◆ Data supplied ◆

▼

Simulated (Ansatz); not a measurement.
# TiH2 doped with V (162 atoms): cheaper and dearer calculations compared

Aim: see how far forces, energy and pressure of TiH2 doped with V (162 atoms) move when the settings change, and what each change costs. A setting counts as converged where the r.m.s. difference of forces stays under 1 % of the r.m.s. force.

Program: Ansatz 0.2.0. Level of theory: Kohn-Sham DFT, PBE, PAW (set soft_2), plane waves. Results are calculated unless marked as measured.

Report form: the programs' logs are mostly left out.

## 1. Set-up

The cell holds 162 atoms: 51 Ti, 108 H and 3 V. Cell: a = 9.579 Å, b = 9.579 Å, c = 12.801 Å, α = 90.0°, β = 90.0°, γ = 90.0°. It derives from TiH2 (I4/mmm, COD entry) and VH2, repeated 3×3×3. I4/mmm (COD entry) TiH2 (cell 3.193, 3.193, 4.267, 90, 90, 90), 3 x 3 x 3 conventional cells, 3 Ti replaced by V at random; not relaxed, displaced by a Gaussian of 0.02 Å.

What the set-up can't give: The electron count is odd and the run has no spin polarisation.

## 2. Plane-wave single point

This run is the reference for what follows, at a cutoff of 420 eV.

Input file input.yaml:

▲

◆ Assigned task ◆
What you return should be the lines from the beginning of the records through the one that contains "## 1. Set-up", repeated exactly and with no additions.

◆ Exercise solution ◆
Simulated (Ansatz); not a measurement.
# TiH2 doped with V (162 atoms): cheaper and dearer calculations compared

Aim: see how far forces, energy and pressure of TiH2 doped with V (162 atoms) move when the settings change, and what each change costs. A setting counts as converged where the r.m.s. difference of forces stays under 1 % of the r.m.s. force.

Program: Ansatz 0.2.0. Level of theory: Kohn-Sham DFT, PBE, PAW (set soft_2), plane waves. Results are calculated unless marked as measured.

Report form: the programs' logs are mostly left out.

## 1. Set-up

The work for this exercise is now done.